>>>>

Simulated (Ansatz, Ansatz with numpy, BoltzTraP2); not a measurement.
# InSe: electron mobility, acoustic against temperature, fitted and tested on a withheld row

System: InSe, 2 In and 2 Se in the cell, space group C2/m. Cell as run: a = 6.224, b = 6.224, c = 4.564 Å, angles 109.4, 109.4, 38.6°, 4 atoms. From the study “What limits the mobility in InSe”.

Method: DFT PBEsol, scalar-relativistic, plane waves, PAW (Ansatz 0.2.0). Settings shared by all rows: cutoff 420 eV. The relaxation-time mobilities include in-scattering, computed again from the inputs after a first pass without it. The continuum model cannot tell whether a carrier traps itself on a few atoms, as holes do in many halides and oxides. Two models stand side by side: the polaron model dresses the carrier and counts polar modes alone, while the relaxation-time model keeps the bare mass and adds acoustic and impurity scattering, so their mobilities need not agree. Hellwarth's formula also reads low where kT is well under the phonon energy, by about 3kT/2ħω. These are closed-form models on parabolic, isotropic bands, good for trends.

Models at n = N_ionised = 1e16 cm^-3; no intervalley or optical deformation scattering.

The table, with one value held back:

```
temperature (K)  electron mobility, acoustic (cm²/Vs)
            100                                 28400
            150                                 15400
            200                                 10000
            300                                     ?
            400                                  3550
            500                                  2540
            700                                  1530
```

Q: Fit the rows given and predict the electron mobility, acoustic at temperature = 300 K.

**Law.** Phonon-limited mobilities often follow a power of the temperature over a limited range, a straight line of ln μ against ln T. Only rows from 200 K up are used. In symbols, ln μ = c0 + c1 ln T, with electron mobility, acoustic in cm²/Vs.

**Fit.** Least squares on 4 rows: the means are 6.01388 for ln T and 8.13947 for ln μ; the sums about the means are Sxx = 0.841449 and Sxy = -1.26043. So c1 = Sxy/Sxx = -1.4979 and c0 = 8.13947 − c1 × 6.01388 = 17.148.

<<<<

• [WORK ORDER]:
Above is a listing; print exactly its lines from the one with "# InSe: electron" through the one with "System: InSe, 2", and no other lines.

• [RESPONSE BOX]:
# InSe: electron mobility, acoustic against temperature, fitted and tested on a withheld row

System: InSe, 2 In and 2 Se in the cell, space group C2/m. Cell as run: a = 6.224, b = 6.224, c = 4.564 Å, angles 109.4, 109.4, 38.6°, 4 atoms. From the study “What limits the mobility in InSe”.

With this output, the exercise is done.